### Brief
Starting from the first line below, repeat the data exactly through to the last.

========================================================================

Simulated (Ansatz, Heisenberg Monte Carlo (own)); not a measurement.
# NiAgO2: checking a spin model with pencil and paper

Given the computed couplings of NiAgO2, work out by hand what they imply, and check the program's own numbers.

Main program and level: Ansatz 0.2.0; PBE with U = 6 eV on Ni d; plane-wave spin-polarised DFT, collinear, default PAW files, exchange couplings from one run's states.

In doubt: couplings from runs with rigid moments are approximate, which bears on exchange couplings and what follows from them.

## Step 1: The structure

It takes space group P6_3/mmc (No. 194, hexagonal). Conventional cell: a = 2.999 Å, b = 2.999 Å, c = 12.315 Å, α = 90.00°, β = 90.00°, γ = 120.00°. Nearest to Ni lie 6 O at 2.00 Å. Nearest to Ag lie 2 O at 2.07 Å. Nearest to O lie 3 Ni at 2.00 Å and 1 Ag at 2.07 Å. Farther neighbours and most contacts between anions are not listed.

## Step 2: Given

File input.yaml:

========================================================================

### Task solution
Simulated (Ansatz, Heisenberg Monte Carlo (own)); not a measurement.
# NiAgO2: checking a spin model with pencil and paper

Given the computed couplings of NiAgO2, work out by hand what they imply, and check the program's own numbers.

Main program and level: Ansatz 0.2.0; PBE with U = 6 eV on Ni d; plane-wave spin-polarised DFT, collinear, default PAW files, exchange couplings from one run's states.

In doubt: couplings from runs with rigid moments are approximate, which bears on exchange couplings and what follows from them.

## Step 1: The structure

It takes space group P6_3/mmc (No. 194, hexagonal). Conventional cell: a = 2.999 Å, b = 2.999 Å, c = 12.315 Å, α = 90.00°, β = 90.00°, γ = 120.00°. Nearest to Ni lie 6 O at 2.00 Å. Nearest to Ag lie 2 O at 2.07 Å. Nearest to O lie 3 Ni at 2.00 Å and 1 Ag at 2.07 Å. Farther neighbours and most contacts between anions are not listed.

## Step 2: Given

File input.yaml:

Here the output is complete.